_Dataset_.
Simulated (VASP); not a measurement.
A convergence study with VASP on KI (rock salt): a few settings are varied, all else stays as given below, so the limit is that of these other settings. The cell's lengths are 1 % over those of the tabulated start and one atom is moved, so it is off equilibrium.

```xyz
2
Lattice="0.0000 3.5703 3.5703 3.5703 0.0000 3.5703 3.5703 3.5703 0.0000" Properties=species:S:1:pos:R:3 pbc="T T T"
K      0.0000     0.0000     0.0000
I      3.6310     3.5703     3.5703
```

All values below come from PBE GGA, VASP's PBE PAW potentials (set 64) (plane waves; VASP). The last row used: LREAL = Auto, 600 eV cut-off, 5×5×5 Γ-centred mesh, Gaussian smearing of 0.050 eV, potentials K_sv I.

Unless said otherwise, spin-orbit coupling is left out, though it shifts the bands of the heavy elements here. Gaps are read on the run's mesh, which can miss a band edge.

_Work task_. The answer must be the full data, repeated word for word.

_Your solution_.
Simulated (VASP); not a measurement.
A convergence study with VASP on KI (rock salt): a few settings are varied, all else stays as given below, so the limit is that of these other settings. The cell's lengths are 1 % over those of the tabulated start and one atom is moved, so it is off equilibrium.

```xyz
2
Lattice="0.0000 3.5703 3.5703 3.5703 0.0000 3.5703 3.5703 3.5703 0.0000" Properties=species:S:1:pos:R:3 pbc="T T T"
K      0.0000     0.0000     0.0000
I      3.6310     3.5703     3.5703
```

All values below come from PBE GGA, VASP's PBE PAW potentials (set 64) (plane waves; VASP). The last row used: LREAL = Auto, 600 eV cut-off, 5×5×5 Γ-centred mesh, Gaussian smearing of 0.050 eV, potentials K_sv I.

Unless said otherwise, spin-orbit coupling is left out, though it shifts the bands of the heavy elements here. Gaps are read on the run's mesh, which can miss a band edge.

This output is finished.